-- GIVEN DATA --
______________________________
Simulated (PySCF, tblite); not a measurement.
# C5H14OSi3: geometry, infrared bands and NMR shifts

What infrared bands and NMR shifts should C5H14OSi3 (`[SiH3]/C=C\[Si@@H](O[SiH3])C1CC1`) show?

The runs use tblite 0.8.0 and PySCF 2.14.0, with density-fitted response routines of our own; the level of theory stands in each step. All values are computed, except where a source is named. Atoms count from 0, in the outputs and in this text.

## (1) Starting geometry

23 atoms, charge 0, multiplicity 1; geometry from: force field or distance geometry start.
______________________________

-- WORK TASK --
An exact copy of every record is needed.

-- WRITTEN REPLY --
Simulated (PySCF, tblite); not a measurement.
# C5H14OSi3: geometry, infrared bands and NMR shifts

What infrared bands and NMR shifts should C5H14OSi3 (`[SiH3]/C=C\[Si@@H](O[SiH3])C1CC1`) show?

The runs use tblite 0.8.0 and PySCF 2.14.0, with density-fitted response routines of our own; the level of theory stands in each step. All values are computed, except where a source is named. Atoms count from 0, in the outputs and in this text.

## (1) Starting geometry

23 atoms, charge 0, multiplicity 1; geometry from: force field or distance geometry start.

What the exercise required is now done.